**Work request**
Whatever appears in the records should be given again exactly, down to the last mark.

**Provided records**
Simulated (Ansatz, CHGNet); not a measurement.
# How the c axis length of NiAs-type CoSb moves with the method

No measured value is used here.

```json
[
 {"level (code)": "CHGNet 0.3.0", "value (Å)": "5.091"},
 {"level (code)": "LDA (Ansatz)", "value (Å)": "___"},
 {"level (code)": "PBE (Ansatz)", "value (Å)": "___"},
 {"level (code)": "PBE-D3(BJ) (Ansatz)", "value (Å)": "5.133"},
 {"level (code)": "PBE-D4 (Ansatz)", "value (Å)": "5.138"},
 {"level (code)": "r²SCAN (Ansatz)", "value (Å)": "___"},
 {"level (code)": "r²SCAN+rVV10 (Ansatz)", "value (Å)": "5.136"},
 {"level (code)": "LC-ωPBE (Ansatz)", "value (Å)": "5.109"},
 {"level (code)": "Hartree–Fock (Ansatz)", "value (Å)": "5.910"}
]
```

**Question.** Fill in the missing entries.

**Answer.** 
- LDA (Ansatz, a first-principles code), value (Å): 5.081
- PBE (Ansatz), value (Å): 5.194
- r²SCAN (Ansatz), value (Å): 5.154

**Answer space**
Simulated (Ansatz, CHGNet); not a measurement.
# How the c axis length of NiAs-type CoSb moves with the method

No measured value is used here.

```json
[
 {"level (code)": "CHGNet 0.3.0", "value (Å)": "5.091"},
 {"level (code)": "LDA (Ansatz)", "value (Å)": "___"},
 {"level (code)": "PBE (Ansatz)", "value (Å)": "___"},
 {"level (code)": "PBE-D3(BJ) (Ansatz)", "value (Å)": "5.133"},
 {"level (code)": "PBE-D4 (Ansatz)", "value (Å)": "5.138"},
 {"level (code)": "r²SCAN (Ansatz)", "value (Å)": "___"},
 {"level (code)": "r²SCAN+rVV10 (Ansatz)", "value (Å)": "5.136"},
 {"level (code)": "LC-ωPBE (Ansatz)", "value (Å)": "5.109"},
 {"level (code)": "Hartree–Fock (Ansatz)", "value (Å)": "5.910"}
]
```

**Question.** Fill in the missing entries.

**Answer.** 
- LDA (Ansatz, a first-principles code), value (Å): 5.081
- PBE (Ansatz), value (Å): 5.194
- r²SCAN (Ansatz), value (Å): 5.154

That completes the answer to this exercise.